Record excerpts ::
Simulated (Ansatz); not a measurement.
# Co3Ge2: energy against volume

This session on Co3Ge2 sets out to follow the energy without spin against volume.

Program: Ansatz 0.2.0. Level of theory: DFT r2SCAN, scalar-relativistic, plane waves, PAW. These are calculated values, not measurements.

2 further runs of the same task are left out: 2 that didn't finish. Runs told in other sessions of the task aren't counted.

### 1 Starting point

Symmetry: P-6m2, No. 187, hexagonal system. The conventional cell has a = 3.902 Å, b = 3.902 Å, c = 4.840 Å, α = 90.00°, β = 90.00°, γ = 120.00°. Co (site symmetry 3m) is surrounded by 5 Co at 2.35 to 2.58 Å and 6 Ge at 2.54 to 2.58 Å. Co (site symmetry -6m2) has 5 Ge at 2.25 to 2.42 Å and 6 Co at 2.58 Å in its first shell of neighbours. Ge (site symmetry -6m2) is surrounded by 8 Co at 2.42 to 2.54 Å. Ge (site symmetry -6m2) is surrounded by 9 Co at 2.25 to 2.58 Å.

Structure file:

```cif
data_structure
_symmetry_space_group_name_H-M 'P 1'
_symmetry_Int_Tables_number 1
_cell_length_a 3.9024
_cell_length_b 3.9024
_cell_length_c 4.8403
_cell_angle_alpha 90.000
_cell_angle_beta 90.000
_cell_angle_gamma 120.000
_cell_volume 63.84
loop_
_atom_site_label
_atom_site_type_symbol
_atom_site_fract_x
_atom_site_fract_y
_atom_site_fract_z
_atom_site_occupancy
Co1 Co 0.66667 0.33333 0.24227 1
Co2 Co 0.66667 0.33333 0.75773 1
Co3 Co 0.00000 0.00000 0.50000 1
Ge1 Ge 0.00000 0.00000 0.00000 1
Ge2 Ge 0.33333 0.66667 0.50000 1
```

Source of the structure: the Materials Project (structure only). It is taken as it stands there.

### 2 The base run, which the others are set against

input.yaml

Exercise ::
Look through the data above and return exactly the lines from the one that contains "# Co3Ge2: energy against volume" to the one that contains "### 1 Starting point", inclusive, with nothing else.

Response ::
# Co3Ge2: energy against volume

This session on Co3Ge2 sets out to follow the energy without spin against volume.

Program: Ansatz 0.2.0. Level of theory: DFT r2SCAN, scalar-relativistic, plane waves, PAW. These are calculated values, not measurements.

2 further runs of the same task are left out: 2 that didn't finish. Runs told in other sessions of the task aren't counted.

### 1 Starting point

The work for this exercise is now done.